● **LISTED RECORDS**
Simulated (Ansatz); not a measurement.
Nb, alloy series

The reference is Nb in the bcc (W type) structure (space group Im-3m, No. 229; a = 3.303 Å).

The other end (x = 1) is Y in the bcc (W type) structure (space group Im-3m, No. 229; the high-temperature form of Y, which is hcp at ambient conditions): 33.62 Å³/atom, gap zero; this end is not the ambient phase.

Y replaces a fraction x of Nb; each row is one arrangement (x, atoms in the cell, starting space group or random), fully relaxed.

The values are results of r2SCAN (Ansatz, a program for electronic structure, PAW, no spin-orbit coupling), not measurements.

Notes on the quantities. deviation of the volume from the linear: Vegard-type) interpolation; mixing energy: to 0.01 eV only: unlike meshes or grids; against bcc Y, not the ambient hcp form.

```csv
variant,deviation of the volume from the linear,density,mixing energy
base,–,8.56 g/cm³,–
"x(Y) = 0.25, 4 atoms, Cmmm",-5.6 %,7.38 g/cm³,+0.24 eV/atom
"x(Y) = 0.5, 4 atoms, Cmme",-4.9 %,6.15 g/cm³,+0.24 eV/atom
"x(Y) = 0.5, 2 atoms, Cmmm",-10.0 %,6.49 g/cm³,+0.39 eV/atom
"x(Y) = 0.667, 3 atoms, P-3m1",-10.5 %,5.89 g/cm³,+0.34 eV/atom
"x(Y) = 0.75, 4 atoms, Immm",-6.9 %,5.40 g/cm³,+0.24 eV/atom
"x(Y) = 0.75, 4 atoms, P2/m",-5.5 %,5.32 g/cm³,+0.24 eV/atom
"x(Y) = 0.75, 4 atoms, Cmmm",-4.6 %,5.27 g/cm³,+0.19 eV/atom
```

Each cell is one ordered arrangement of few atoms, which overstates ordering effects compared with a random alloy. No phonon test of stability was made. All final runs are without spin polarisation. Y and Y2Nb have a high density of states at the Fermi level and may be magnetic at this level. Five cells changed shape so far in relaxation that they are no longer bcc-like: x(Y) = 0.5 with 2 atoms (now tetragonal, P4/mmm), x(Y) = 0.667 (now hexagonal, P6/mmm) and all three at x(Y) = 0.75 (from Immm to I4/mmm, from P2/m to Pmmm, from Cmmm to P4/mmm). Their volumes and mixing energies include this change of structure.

● **BRIEF**
Each line from the top of the records above through the line containing "The values are" needs to be transcribed exactly, and no line after it.

● **TASK ANSWER**
Simulated (Ansatz); not a measurement.
Nb, alloy series

The reference is Nb in the bcc (W type) structure (space group Im-3m, No. 229; a = 3.303 Å).

The other end (x = 1) is Y in the bcc (W type) structure (space group Im-3m, No. 229; the high-temperature form of Y, which is hcp at ambient conditions): 33.62 Å³/atom, gap zero; this end is not the ambient phase.

Y replaces a fraction x of Nb; each row is one arrangement (x, atoms in the cell, starting space group or random), fully relaxed.

The values are results of r2SCAN (Ansatz, a program for electronic structure, PAW, no spin-orbit coupling), not measurements.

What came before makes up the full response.